_TASK ITEM:_
The listing below should be copied in full, word for word.

EXCERPTED RECORDS START

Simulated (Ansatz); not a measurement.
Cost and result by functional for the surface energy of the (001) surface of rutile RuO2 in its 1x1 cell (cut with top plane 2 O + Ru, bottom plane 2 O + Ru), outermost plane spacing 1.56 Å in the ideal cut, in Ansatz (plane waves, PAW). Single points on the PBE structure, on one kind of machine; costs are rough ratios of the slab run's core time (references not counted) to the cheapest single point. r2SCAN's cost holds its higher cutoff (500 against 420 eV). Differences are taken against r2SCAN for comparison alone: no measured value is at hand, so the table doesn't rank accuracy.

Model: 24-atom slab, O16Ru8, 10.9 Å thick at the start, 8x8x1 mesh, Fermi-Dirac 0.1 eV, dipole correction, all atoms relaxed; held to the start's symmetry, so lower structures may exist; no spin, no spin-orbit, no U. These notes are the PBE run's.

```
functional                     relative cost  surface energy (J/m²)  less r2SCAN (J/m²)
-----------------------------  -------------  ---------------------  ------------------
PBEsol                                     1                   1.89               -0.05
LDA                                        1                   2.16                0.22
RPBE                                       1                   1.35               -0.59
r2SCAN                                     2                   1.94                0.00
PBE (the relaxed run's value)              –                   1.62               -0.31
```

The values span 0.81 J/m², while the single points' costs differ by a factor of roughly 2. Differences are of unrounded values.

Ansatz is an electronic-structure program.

EXCERPTED RECORDS END

_REPLY:_
Simulated (Ansatz); not a measurement.
Cost and result by functional for the surface energy of the (001) surface of rutile RuO2 in its 1x1 cell (cut with top plane 2 O + Ru, bottom plane 2 O + Ru), outermost plane spacing 1.56 Å in the ideal cut, in Ansatz (plane waves, PAW). Single points on the PBE structure, on one kind of machine; costs are rough ratios of the slab run's core time (references not counted) to the cheapest single point. r2SCAN's cost holds its higher cutoff (500 against 420 eV). Differences are taken against r2SCAN for comparison alone: no measured value is at hand, so the table doesn't rank accuracy.

Model: 24-atom slab, O16Ru8, 10.9 Å thick at the start, 8x8x1 mesh, Fermi-Dirac 0.1 eV, dipole correction, all atoms relaxed; held to the start's symmetry, so lower structures may exist; no spin, no spin-orbit, no U. These notes are the PBE run's.

```
functional                     relative cost  surface energy (J/m²)  less r2SCAN (J/m²)
-----------------------------  -------------  ---------------------  ------------------
PBEsol                                     1                   1.89               -0.05
LDA                                        1                   2.16                0.22
RPBE                                       1                   1.35               -0.59
r2SCAN                                     2                   1.94                0.00
PBE (the relaxed run's value)              –                   1.62               -0.31
```

The values span 0.81 J/m², while the single points' costs differ by a factor of roughly 2. Differences are of unrounded values.

Ansatz is an electronic-structure program.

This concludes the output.